SUPPLIED ENTRIES:
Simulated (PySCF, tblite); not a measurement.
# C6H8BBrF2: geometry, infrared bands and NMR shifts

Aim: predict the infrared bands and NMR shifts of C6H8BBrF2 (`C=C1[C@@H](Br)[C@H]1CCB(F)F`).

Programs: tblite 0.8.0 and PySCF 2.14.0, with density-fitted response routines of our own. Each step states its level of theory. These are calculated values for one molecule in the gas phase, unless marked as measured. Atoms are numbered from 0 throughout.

REQUIRED ACTION:
Transcribe all entries word for word.

YOUR SOLUTION:
Simulated (PySCF, tblite); not a measurement.
# C6H8BBrF2: geometry, infrared bands and NMR shifts

Aim: predict the infrared bands and NMR shifts of C6H8BBrF2 (`C=C1[C@@H](Br)[C@H]1CCB(F)F`).

Programs: tblite 0.8.0 and PySCF 2.14.0, with density-fitted response routines of our own. Each step states its level of theory. These are calculated values for one molecule in the gas phase, unless marked as measured. Atoms are numbered from 0 throughout.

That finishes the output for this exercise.